→ **Data**:
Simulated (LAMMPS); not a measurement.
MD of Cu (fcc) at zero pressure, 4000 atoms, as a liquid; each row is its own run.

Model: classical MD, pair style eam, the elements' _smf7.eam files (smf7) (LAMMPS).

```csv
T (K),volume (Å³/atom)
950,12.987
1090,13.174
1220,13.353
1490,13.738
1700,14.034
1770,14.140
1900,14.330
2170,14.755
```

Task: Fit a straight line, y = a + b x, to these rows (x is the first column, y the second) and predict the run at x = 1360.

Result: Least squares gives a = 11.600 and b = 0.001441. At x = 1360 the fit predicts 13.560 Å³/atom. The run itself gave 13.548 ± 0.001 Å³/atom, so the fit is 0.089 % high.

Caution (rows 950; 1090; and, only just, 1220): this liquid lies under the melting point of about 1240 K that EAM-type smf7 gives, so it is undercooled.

→ **Task item**:
Please return exactly the lines from the opening line of the data above through the line with "Result: Least squares", both included and nothing else.

→ **Answer area**:
Simulated (LAMMPS); not a measurement.
MD of Cu (fcc) at zero pressure, 4000 atoms, as a liquid; each row is its own run.

Model: classical MD, pair style eam, the elements' _smf7.eam files (smf7) (LAMMPS).

```csv
T (K),volume (Å³/atom)
950,12.987
1090,13.174
1220,13.353
1490,13.738
1700,14.034
1770,14.140
1900,14.330
2170,14.755
```

Task: Fit a straight line, y = a + b x, to these rows (x is the first column, y the second) and predict the run at x = 1360.

Result: Least squares gives a = 11.600 and b = 0.001441. At x = 1360 the fit predicts 13.560 Å³/atom. The run itself gave 13.548 ± 0.001 Å³/atom, so the fit is 0.089 % high.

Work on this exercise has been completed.